## Required action
Please repeat exactly the lines below from the one containing "## CuSi53C54 (Cu_Si)" down to the one containing "Main program and", both included, and nothing else.

## Information given
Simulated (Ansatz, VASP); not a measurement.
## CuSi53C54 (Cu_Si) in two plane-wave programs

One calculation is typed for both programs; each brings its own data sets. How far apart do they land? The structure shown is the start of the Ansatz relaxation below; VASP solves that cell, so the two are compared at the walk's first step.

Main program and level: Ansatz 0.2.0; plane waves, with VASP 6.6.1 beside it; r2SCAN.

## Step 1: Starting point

## Your solution
## CuSi53C54 (Cu_Si) in two plane-wave programs

One calculation is typed for both programs; each brings its own data sets. How far apart do they land? The structure shown is the start of the Ansatz relaxation below; VASP solves that cell, so the two are compared at the walk's first step.

Main program and level: Ansatz 0.2.0; plane waves, with VASP 6.6.1 beside it; r2SCAN.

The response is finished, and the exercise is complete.